+++ Input data +++

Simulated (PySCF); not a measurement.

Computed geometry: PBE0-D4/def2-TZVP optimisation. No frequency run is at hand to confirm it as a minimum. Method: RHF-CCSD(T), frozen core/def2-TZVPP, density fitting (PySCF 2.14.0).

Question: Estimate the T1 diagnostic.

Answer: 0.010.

+++

> _Work request_:
Please reproduce all of the records exactly as they stand.

> _Response area_:
Simulated (PySCF); not a measurement.

Computed geometry: PBE0-D4/def2-TZVP optimisation. No frequency run is at hand to confirm it as a minimum. Method: RHF-CCSD(T), frozen core/def2-TZVPP, density fitting (PySCF 2.14.0).

Question: Estimate the T1 diagnostic.

Answer: 0.010.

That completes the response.